## [Brief]
Give again, word for word, each line from the top of the listing through the line that holds "# CaSnB2O6, r2SCAN: a".

## [Provided information]

------------------------------------

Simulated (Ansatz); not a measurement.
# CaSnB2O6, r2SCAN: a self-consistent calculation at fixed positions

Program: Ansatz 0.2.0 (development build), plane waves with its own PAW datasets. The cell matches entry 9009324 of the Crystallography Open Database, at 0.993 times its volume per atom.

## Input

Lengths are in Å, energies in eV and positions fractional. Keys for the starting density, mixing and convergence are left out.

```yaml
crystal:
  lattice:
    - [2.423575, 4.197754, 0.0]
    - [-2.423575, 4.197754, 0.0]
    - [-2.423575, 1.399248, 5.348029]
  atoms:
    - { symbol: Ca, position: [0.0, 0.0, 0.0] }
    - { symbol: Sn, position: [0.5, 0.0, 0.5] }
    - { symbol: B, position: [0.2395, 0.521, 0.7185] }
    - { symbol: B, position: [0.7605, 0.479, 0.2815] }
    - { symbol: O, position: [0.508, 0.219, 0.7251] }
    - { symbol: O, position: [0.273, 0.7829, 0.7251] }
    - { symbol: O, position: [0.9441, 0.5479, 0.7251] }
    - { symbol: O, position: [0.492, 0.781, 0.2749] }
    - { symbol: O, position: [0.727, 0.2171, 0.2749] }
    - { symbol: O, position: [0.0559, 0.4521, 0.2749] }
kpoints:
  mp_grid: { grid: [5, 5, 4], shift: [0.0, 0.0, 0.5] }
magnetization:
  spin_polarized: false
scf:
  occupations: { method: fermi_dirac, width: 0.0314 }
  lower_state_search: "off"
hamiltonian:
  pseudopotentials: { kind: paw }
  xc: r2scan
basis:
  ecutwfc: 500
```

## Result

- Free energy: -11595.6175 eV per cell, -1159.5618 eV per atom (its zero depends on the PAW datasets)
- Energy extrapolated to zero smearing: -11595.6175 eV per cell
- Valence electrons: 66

------------------------------------

## [Exercise result]
Simulated (Ansatz); not a measurement.
# CaSnB2O6, r2SCAN: a self-consistent calculation at fixed positions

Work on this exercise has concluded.